# REQUIRED ACTION
What follows is a listing; restate all of it word for word.

:: PROVIDED MATERIAL

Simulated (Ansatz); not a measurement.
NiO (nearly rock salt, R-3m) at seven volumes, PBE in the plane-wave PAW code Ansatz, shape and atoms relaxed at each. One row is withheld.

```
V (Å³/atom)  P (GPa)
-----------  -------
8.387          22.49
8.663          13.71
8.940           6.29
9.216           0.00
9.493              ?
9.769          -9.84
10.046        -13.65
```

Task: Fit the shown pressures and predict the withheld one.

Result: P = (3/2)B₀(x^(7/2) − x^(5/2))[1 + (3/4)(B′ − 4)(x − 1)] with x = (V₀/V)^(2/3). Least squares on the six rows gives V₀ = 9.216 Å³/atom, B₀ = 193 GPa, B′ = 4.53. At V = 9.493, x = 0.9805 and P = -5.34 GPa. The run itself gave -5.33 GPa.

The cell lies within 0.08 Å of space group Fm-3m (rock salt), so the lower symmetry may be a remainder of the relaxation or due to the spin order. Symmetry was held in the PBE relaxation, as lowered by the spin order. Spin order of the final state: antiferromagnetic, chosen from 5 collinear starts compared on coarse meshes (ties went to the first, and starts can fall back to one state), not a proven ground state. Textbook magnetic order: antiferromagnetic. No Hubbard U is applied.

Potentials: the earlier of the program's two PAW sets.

::::

# RESPONSE AREA
Simulated (Ansatz); not a measurement.
NiO (nearly rock salt, R-3m) at seven volumes, PBE in the plane-wave PAW code Ansatz, shape and atoms relaxed at each. One row is withheld.

```
V (Å³/atom)  P (GPa)
-----------  -------
8.387          22.49
8.663          13.71
8.940           6.29
9.216           0.00
9.493              ?
9.769          -9.84
10.046        -13.65
```

Task: Fit the shown pressures and predict the withheld one.

Result: P = (3/2)B₀(x^(7/2) − x^(5/2))[1 + (3/4)(B′ − 4)(x − 1)] with x = (V₀/V)^(2/3). Least squares on the six rows gives V₀ = 9.216 Å³/atom, B₀ = 193 GPa, B′ = 4.53. At V = 9.493, x = 0.9805 and P = -5.34 GPa. The run itself gave -5.33 GPa.

The cell lies within 0.08 Å of space group Fm-3m (rock salt), so the lower symmetry may be a remainder of the relaxation or due to the spin order. Symmetry was held in the PBE relaxation, as lowered by the spin order. Spin order of the final state: antiferromagnetic, chosen from 5 collinear starts compared on coarse meshes (ties went to the first, and starts can fall back to one state), not a proven ground state. Textbook magnetic order: antiferromagnetic. No Hubbard U is applied.

Potentials: the earlier of the program's two PAW sets.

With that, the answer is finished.